[Opening The data section]
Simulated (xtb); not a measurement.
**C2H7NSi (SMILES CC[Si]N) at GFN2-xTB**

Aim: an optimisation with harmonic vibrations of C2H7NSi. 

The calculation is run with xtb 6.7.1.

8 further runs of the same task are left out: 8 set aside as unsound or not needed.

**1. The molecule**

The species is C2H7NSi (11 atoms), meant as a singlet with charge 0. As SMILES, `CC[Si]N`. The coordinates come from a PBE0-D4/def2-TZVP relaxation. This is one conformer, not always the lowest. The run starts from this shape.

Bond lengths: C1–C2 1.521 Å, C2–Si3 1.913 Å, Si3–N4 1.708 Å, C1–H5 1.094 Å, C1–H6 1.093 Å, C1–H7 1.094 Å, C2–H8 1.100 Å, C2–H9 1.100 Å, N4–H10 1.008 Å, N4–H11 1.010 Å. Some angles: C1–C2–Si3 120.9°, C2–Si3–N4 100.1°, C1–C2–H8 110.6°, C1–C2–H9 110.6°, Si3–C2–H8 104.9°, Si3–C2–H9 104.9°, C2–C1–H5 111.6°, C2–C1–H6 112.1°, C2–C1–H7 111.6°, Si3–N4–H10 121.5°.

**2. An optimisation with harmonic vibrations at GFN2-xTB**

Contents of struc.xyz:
[Closing The data section]

» Required action:
Copy every record shown above, exactly and completely.

» Exercise response:
Simulated (xtb); not a measurement.
**C2H7NSi (SMILES CC[Si]N) at GFN2-xTB**

Aim: an optimisation with harmonic vibrations of C2H7NSi. 

The calculation is run with xtb 6.7.1.

8 further runs of the same task are left out: 8 set aside as unsound or not needed.

**1. The molecule**

The species is C2H7NSi (11 atoms), meant as a singlet with charge 0. As SMILES, `CC[Si]N`. The coordinates come from a PBE0-D4/def2-TZVP relaxation. This is one conformer, not always the lowest. The run starts from this shape.

Bond lengths: C1–C2 1.521 Å, C2–Si3 1.913 Å, Si3–N4 1.708 Å, C1–H5 1.094 Å, C1–H6 1.093 Å, C1–H7 1.094 Å, C2–H8 1.100 Å, C2–H9 1.100 Å, N4–H10 1.008 Å, N4–H11 1.010 Å. Some angles: C1–C2–Si3 120.9°, C2–Si3–N4 100.1°, C1–C2–H8 110.6°, C1–C2–H9 110.6°, Si3–C2–H8 104.9°, Si3–C2–H9 104.9°, C2–C1–H5 111.6°, C2–C1–H6 112.1°, C2–C1–H7 111.6°, Si3–N4–H10 121.5°.

**2. An optimisation with harmonic vibrations at GFN2-xTB**

Contents of struc.xyz:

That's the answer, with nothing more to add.